Work item: A word-for-word repeat of the records below is what this calls for.

Data under study:
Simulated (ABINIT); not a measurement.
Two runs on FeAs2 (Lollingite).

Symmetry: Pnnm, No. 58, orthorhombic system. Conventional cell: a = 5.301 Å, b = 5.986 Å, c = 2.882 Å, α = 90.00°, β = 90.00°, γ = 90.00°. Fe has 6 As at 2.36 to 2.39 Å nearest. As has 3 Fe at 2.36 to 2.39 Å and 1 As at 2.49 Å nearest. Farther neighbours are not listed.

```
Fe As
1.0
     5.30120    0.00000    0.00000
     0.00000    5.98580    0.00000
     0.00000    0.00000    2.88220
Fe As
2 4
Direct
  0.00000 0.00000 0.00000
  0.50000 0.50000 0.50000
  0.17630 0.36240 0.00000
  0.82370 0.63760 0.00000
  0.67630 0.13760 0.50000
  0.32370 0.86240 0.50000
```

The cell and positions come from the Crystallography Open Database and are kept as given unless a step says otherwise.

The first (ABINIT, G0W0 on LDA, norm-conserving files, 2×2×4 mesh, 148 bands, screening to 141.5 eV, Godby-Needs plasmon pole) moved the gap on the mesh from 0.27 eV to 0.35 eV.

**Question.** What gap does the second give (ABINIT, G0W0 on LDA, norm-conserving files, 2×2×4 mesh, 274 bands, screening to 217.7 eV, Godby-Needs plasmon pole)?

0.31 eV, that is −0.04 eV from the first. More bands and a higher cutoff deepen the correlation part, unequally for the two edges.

Response:
Simulated (ABINIT); not a measurement.
Two runs on FeAs2 (Lollingite).

Symmetry: Pnnm, No. 58, orthorhombic system. Conventional cell: a = 5.301 Å, b = 5.986 Å, c = 2.882 Å, α = 90.00°, β = 90.00°, γ = 90.00°. Fe has 6 As at 2.36 to 2.39 Å nearest. As has 3 Fe at 2.36 to 2.39 Å and 1 As at 2.49 Å nearest. Farther neighbours are not listed.

```
Fe As
1.0
     5.30120    0.00000    0.00000
     0.00000    5.98580    0.00000
     0.00000    0.00000    2.88220
Fe As
2 4
Direct
  0.00000 0.00000 0.00000
  0.50000 0.50000 0.50000
  0.17630 0.36240 0.00000
  0.82370 0.63760 0.00000
  0.67630 0.13760 0.50000
  0.32370 0.86240 0.50000
```

The cell and positions come from the Crystallography Open Database and are kept as given unless a step says otherwise.

The first (ABINIT, G0W0 on LDA, norm-conserving files, 2×2×4 mesh, 148 bands, screening to 141.5 eV, Godby-Needs plasmon pole) moved the gap on the mesh from 0.27 eV to 0.35 eV.

**Question.** What gap does the second give (ABINIT, G0W0 on LDA, norm-conserving files, 2×2×4 mesh, 274 bands, screening to 217.7 eV, Godby-Needs plasmon pole)?

0.31 eV, that is −0.04 eV from the first. More bands and a higher cutoff deepen the correlation part, unequally for the two edges.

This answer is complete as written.